*** Block opens ***

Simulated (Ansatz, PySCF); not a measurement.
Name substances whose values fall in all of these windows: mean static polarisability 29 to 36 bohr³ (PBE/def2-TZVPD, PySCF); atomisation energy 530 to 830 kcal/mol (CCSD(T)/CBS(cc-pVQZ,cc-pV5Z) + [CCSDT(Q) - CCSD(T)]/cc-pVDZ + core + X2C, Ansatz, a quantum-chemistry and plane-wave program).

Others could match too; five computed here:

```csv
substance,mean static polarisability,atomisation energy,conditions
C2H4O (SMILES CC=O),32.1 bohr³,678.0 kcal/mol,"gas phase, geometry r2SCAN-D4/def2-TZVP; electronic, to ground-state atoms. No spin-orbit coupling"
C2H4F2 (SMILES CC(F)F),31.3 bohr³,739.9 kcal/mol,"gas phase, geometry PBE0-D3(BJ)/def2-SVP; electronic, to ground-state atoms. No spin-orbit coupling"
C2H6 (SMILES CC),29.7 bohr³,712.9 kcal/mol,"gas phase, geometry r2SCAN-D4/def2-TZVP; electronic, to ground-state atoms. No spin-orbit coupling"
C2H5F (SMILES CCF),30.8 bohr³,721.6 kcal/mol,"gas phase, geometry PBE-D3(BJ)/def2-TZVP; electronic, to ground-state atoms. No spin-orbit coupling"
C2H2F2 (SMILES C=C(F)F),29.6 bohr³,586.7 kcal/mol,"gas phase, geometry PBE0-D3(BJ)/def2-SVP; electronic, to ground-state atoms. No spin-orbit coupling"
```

*** Block closes ***

BRIEF: The required output is the exact run of lines from the beginning of the records to the line with "Name substances whose", that line included.

WRITTEN ANSWER:
Simulated (Ansatz, PySCF); not a measurement.
Name substances whose values fall in all of these windows: mean static polarisability 29 to 36 bohr³ (PBE/def2-TZVPD, PySCF); atomisation energy 530 to 830 kcal/mol (CCSD(T)/CBS(cc-pVQZ,cc-pV5Z) + [CCSDT(Q) - CCSD(T)]/cc-pVDZ + core + X2C, Ansatz, a quantum-chemistry and plane-wave program).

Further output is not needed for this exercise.